========

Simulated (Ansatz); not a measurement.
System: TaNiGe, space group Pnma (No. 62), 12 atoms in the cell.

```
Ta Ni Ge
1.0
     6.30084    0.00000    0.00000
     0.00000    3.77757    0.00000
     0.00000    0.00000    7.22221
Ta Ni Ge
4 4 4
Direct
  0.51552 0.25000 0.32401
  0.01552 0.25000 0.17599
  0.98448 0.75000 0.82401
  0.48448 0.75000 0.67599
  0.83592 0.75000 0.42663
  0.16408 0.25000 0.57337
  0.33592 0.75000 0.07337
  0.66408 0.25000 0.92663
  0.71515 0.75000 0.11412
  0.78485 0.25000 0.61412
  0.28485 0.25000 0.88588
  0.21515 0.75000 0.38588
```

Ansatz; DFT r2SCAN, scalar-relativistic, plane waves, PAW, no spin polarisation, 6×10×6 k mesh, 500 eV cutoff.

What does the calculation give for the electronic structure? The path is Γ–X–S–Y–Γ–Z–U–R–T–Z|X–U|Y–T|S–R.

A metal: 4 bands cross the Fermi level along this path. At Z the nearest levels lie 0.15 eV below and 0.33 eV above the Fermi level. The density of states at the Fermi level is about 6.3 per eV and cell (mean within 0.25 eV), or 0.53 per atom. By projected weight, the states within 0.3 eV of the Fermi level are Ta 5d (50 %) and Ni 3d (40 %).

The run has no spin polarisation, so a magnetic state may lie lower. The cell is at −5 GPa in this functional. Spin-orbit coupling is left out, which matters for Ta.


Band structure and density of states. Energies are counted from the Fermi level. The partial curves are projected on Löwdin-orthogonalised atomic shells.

========

| Task item |
Beginning at the first line above, repeat exactly until the line containing "What does the", which is included.

| Answer space |
Simulated (Ansatz); not a measurement.
System: TaNiGe, space group Pnma (No. 62), 12 atoms in the cell.

```
Ta Ni Ge
1.0
     6.30084    0.00000    0.00000
     0.00000    3.77757    0.00000
     0.00000    0.00000    7.22221
Ta Ni Ge
4 4 4
Direct
  0.51552 0.25000 0.32401
  0.01552 0.25000 0.17599
  0.98448 0.75000 0.82401
  0.48448 0.75000 0.67599
  0.83592 0.75000 0.42663
  0.16408 0.25000 0.57337
  0.33592 0.75000 0.07337
  0.66408 0.25000 0.92663
  0.71515 0.75000 0.11412
  0.78485 0.25000 0.61412
  0.28485 0.25000 0.88588
  0.21515 0.75000 0.38588
```

Ansatz; DFT r2SCAN, scalar-relativistic, plane waves, PAW, no spin polarisation, 6×10×6 k mesh, 500 eV cutoff.

What does the calculation give for the electronic structure? The path is Γ–X–S–Y–Γ–Z–U–R–T–Z|X–U|Y–T|S–R.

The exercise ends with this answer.